**Brief:**
From the first line through the line containing "## (1) Starting point", transcribe the records exactly and include no other lines.

**Data section:**
▬▬▬▬▬▬
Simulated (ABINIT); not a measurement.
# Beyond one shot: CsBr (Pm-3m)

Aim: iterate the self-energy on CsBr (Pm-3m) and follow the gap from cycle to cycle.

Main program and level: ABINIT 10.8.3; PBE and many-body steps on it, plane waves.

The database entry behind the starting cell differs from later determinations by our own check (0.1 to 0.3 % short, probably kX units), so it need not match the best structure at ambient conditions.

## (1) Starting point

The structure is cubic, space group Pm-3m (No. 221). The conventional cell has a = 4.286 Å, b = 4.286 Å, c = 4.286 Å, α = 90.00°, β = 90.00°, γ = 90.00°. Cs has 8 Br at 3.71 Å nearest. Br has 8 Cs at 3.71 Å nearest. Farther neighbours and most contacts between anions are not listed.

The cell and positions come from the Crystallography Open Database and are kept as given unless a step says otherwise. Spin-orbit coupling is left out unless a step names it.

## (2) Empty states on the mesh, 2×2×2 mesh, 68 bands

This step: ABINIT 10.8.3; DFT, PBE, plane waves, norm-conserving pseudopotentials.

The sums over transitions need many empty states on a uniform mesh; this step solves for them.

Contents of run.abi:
▬▬▬▬▬▬

**Solution:**
Simulated (ABINIT); not a measurement.
# Beyond one shot: CsBr (Pm-3m)

Aim: iterate the self-energy on CsBr (Pm-3m) and follow the gap from cycle to cycle.

Main program and level: ABINIT 10.8.3; PBE and many-body steps on it, plane waves.

The database entry behind the starting cell differs from later determinations by our own check (0.1 to 0.3 % short, probably kX units), so it need not match the best structure at ambient conditions.

## (1) Starting point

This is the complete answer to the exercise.